(Assignment): For the data below, restate word for word only the lines from the line containing "0.000757 | 1.24e-6 |" through the line containing "0.000759 | 0.000124 |", both ends included.

(Listed records):
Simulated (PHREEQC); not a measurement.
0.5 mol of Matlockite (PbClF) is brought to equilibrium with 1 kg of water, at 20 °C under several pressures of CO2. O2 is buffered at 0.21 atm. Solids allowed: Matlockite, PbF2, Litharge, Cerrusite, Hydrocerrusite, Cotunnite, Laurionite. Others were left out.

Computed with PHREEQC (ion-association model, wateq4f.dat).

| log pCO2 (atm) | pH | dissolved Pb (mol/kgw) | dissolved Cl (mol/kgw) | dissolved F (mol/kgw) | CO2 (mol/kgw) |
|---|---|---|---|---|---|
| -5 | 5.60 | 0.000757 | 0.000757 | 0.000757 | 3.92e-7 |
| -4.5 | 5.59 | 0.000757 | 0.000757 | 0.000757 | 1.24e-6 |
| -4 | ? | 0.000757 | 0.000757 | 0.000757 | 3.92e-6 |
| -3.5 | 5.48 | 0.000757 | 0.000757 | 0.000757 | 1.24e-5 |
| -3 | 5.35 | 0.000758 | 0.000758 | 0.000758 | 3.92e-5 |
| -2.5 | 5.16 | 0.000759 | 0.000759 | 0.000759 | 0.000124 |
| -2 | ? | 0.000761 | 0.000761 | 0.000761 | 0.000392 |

(Answer space):
| -4.5 | 5.59 | 0.000757 | 0.000757 | 0.000757 | 1.24e-6 |
| -4 | ? | 0.000757 | 0.000757 | 0.000757 | 3.92e-6 |
| -3.5 | 5.48 | 0.000757 | 0.000757 | 0.000757 | 1.24e-5 |
| -3 | 5.35 | 0.000758 | 0.000758 | 0.000758 | 3.92e-5 |
| -2.5 | 5.16 | 0.000759 | 0.000759 | 0.000759 | 0.000124 |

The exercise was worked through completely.